Work item:
Output the full listing exactly.

★ ★ ★
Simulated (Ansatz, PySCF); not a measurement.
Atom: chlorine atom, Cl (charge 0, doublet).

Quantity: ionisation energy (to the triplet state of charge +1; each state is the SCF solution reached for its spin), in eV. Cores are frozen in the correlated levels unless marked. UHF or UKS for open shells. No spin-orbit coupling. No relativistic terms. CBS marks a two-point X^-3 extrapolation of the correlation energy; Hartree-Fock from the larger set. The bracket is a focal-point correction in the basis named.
★ ★ ★

Task result:
Simulated (Ansatz, PySCF); not a measurement.
Atom: chlorine atom, Cl (charge 0, doublet).

Quantity: ionisation energy (to the triplet state of charge +1; each state is the SCF solution reached for its spin), in eV. Cores are frozen in the correlated levels unless marked. UHF or UKS for open shells. No spin-orbit coupling. No relativistic terms. CBS marks a two-point X^-3 extrapolation of the correlation energy; Hartree-Fock from the larger set. The bracket is a focal-point correction in the basis named.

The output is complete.